** Provided information follows **

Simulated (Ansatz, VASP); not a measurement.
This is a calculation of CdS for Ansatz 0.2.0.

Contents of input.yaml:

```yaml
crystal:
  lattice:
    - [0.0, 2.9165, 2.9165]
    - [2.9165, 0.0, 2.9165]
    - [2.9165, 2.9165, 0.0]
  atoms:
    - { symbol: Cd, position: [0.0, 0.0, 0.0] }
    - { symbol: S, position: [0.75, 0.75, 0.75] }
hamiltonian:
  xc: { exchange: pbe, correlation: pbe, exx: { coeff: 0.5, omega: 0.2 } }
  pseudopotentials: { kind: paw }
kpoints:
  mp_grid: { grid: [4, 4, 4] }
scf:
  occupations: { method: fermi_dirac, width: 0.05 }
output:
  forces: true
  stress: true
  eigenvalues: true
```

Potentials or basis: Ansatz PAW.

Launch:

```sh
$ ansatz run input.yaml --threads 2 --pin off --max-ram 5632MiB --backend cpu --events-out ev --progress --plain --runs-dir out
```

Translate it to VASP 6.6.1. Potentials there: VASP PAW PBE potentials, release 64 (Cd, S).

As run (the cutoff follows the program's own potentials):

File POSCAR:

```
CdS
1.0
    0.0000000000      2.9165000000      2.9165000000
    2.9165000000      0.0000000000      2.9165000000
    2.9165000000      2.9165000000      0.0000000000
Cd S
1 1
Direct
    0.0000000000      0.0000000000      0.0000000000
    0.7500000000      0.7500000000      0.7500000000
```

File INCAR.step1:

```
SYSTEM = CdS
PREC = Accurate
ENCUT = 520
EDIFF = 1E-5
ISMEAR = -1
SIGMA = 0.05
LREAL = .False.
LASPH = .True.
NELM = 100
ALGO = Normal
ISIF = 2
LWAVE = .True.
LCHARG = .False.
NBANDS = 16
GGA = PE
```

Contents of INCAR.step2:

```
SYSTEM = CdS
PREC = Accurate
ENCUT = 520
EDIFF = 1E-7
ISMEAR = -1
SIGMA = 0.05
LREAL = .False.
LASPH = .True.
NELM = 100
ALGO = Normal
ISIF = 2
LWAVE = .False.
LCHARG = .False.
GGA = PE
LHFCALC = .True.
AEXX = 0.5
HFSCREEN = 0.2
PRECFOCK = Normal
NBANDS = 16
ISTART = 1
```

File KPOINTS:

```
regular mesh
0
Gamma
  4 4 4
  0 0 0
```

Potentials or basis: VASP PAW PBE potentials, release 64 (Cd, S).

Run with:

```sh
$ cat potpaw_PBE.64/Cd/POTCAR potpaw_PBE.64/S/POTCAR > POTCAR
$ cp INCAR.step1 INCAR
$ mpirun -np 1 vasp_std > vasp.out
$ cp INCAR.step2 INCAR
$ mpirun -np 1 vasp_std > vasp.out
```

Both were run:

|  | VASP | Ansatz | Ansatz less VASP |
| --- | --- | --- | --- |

** End of Provided information **

#### Work instruction:
Take the first line of the material above as the start and the line that contains "less VASP |" as the end. Output only that span, every line exactly as it stands.

#### Answer section:
Simulated (Ansatz, VASP); not a measurement.
This is a calculation of CdS for Ansatz 0.2.0.

Contents of input.yaml:

```yaml
crystal:
  lattice:
    - [0.0, 2.9165, 2.9165]
    - [2.9165, 0.0, 2.9165]
    - [2.9165, 2.9165, 0.0]
  atoms:
    - { symbol: Cd, position: [0.0, 0.0, 0.0] }
    - { symbol: S, position: [0.75, 0.75, 0.75] }
hamiltonian:
  xc: { exchange: pbe, correlation: pbe, exx: { coeff: 0.5, omega: 0.2 } }
  pseudopotentials: { kind: paw }
kpoints:
  mp_grid: { grid: [4, 4, 4] }
scf:
  occupations: { method: fermi_dirac, width: 0.05 }
output:
  forces: true
  stress: true
  eigenvalues: true
```

Potentials or basis: Ansatz PAW.

Launch:

```sh
$ ansatz run input.yaml --threads 2 --pin off --max-ram 5632MiB --backend cpu --events-out ev --progress --plain --runs-dir out
```

Translate it to VASP 6.6.1. Potentials there: VASP PAW PBE potentials, release 64 (Cd, S).

As run (the cutoff follows the program's own potentials):

File POSCAR:

```
CdS
1.0
    0.0000000000      2.9165000000      2.9165000000
    2.9165000000      0.0000000000      2.9165000000
    2.9165000000      2.9165000000      0.0000000000
Cd S
1 1
Direct
    0.0000000000      0.0000000000      0.0000000000
    0.7500000000      0.7500000000      0.7500000000
```

File INCAR.step1:

```
SYSTEM = CdS
PREC = Accurate
ENCUT = 520
EDIFF = 1E-5
ISMEAR = -1
SIGMA = 0.05
LREAL = .False.
LASPH = .True.
NELM = 100
ALGO = Normal
ISIF = 2
LWAVE = .True.
LCHARG = .False.
NBANDS = 16
GGA = PE
```

Contents of INCAR.step2:

```
SYSTEM = CdS
PREC = Accurate
ENCUT = 520
EDIFF = 1E-7
ISMEAR = -1
SIGMA = 0.05
LREAL = .False.
LASPH = .True.
NELM = 100
ALGO = Normal
ISIF = 2
LWAVE = .False.
LCHARG = .False.
GGA = PE
LHFCALC = .True.
AEXX = 0.5
HFSCREEN = 0.2
PRECFOCK = Normal
NBANDS = 16
ISTART = 1
```

File KPOINTS:

```
regular mesh
0
Gamma
  4 4 4
  0 0 0
```

Potentials or basis: VASP PAW PBE potentials, release 64 (Cd, S).

Run with:

```sh
$ cat potpaw_PBE.64/Cd/POTCAR potpaw_PBE.64/S/POTCAR > POTCAR
$ cp INCAR.step1 INCAR
$ mpirun -np 1 vasp_std > vasp.out
$ cp INCAR.step2 INCAR
$ mpirun -np 1 vasp_std > vasp.out
```

Both were run:

|  | VASP | Ansatz | Ansatz less VASP |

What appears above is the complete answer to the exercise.